———

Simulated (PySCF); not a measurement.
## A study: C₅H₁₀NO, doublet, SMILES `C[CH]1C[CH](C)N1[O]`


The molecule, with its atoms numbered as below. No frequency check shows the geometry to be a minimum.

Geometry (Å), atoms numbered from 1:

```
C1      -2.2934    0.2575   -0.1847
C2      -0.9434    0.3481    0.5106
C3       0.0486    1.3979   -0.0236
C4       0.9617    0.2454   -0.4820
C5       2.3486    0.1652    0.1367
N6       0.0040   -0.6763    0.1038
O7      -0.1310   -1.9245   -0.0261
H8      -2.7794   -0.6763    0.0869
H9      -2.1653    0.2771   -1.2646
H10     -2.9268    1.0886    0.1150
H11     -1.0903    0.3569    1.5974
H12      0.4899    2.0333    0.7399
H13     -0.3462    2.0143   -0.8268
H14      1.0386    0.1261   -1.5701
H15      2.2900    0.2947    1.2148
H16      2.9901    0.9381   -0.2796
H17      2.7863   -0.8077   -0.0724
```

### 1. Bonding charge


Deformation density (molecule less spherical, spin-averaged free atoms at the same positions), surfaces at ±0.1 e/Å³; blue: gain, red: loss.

———

▸ Assignment: Write the entries above out again. Match them exactly.

▸ Written response:
Simulated (PySCF); not a measurement.
## A study: C₅H₁₀NO, doublet, SMILES `C[CH]1C[CH](C)N1[O]`


The molecule, with its atoms numbered as below. No frequency check shows the geometry to be a minimum.

Geometry (Å), atoms numbered from 1:

```
C1      -2.2934    0.2575   -0.1847
C2      -0.9434    0.3481    0.5106
C3       0.0486    1.3979   -0.0236
C4       0.9617    0.2454   -0.4820
C5       2.3486    0.1652    0.1367
N6       0.0040   -0.6763    0.1038
O7      -0.1310   -1.9245   -0.0261
H8      -2.7794   -0.6763    0.0869
H9      -2.1653    0.2771   -1.2646
H10     -2.9268    1.0886    0.1150
H11     -1.0903    0.3569    1.5974
H12      0.4899    2.0333    0.7399
H13     -0.3462    2.0143   -0.8268
H14      1.0386    0.1261   -1.5701
H15      2.2900    0.2947    1.2148
H16      2.9901    0.9381   -0.2796
H17      2.7863   -0.8077   -0.0724
```

### 1. Bonding charge


Deformation density (molecule less spherical, spin-averaged free atoms at the same positions), surfaces at ±0.1 e/Å³; blue: gain, red: loss.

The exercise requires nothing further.